▬▬▬▬▬▬

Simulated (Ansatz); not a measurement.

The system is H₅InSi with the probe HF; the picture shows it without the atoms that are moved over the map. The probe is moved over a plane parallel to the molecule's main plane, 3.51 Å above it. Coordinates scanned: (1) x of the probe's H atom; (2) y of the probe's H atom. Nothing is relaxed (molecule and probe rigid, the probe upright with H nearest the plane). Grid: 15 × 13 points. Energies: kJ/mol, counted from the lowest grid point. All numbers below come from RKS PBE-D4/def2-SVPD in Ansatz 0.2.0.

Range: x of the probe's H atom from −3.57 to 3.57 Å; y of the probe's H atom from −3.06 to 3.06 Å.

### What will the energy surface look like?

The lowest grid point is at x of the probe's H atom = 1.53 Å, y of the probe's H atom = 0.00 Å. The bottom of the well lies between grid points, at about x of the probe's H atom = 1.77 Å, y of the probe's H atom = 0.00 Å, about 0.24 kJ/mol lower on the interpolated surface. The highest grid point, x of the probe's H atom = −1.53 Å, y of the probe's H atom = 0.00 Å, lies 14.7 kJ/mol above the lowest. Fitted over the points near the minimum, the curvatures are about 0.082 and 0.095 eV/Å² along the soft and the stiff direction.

▬▬▬▬▬▬

BRIEF → In the material above, transcribe exactly the lines beginning at the one with "Range: x of" and ending at the one with "### What will the energy surface look like?", both included.

ANSWER SPACE →
Range: x of the probe's H atom from −3.57 to 3.57 Å; y of the probe's H atom from −3.06 to 3.06 Å.

### What will the energy surface look like?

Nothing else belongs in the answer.